Work order | Set down every entry once more, exactly as it appears.

Source information |
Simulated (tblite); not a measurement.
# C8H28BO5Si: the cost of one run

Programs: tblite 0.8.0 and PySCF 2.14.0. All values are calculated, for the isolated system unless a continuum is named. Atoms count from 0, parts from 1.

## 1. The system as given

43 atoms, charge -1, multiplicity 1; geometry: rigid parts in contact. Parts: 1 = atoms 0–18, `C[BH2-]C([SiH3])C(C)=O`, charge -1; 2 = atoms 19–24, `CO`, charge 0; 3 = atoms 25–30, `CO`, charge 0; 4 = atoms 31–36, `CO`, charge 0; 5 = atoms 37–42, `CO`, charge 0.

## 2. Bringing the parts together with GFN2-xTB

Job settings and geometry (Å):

Task response |
Simulated (tblite); not a measurement.
# C8H28BO5Si: the cost of one run

Programs: tblite 0.8.0 and PySCF 2.14.0. All values are calculated, for the isolated system unless a continuum is named. Atoms count from 0, parts from 1.

## 1. The system as given

43 atoms, charge -1, multiplicity 1; geometry: rigid parts in contact. Parts: 1 = atoms 0–18, `C[BH2-]C([SiH3])C(C)=O`, charge -1; 2 = atoms 19–24, `CO`, charge 0; 3 = atoms 25–30, `CO`, charge 0; 4 = atoms 31–36, `CO`, charge 0; 5 = atoms 37–42, `CO`, charge 0.

## 2. Bringing the parts together with GFN2-xTB

Job settings and geometry (Å):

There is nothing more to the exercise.